*** Opening of DATA TO EXAMINE ***

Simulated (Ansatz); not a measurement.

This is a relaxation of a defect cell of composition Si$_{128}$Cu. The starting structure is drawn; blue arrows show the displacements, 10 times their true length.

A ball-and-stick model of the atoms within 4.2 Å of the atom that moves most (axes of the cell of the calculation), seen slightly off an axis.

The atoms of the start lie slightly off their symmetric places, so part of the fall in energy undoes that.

*** Close of DATA TO EXAMINE ***

Your task is to quote the listing above word for word.

Simulated (Ansatz); not a measurement.

This is a relaxation of a defect cell of composition Si$_{128}$Cu. The starting structure is drawn; blue arrows show the displacements, 10 times their true length.

A ball-and-stick model of the atoms within 4.2 Å of the atom that moves most (axes of the cell of the calculation), seen slightly off an axis.

The atoms of the start lie slightly off their symmetric places, so part of the fall in energy undoes that.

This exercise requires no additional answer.